# WORK ITEM
All lines between the start of the listing below and the line containing "# A small benchmark: dipole moment", inclusive, must be repeated exactly.

MATERIAL SUPPLIED Block Start
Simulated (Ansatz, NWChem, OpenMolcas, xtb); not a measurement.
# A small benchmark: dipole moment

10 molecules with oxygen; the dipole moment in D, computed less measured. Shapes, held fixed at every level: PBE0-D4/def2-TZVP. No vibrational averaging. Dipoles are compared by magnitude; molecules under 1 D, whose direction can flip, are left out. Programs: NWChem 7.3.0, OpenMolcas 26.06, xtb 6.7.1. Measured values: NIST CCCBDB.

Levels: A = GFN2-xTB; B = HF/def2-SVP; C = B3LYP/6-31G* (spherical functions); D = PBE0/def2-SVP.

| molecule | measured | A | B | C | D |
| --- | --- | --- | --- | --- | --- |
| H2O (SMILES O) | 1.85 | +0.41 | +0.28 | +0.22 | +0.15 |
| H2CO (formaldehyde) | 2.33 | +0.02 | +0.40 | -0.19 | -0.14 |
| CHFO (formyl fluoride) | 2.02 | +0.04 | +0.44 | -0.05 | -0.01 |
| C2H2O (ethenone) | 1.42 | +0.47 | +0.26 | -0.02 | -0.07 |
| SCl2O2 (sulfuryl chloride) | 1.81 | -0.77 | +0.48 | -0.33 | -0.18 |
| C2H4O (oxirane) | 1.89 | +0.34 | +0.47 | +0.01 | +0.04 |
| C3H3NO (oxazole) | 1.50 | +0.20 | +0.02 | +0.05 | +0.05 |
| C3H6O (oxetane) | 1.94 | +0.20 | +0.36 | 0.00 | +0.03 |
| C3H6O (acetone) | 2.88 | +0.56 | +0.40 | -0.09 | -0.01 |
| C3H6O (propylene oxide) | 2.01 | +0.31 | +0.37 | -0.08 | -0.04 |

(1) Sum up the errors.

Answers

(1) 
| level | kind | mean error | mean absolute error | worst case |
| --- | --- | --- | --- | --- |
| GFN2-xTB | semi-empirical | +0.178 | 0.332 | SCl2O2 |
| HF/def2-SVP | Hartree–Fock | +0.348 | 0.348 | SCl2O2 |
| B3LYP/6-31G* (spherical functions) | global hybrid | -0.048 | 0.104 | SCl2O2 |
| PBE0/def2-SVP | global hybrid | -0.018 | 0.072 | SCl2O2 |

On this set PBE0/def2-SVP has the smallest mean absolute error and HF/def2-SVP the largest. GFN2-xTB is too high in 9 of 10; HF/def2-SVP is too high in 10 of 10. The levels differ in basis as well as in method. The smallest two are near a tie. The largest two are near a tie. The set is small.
MATERIAL SUPPLIED Block End

# TASK RESULT
Simulated (Ansatz, NWChem, OpenMolcas, xtb); not a measurement.
# A small benchmark: dipole moment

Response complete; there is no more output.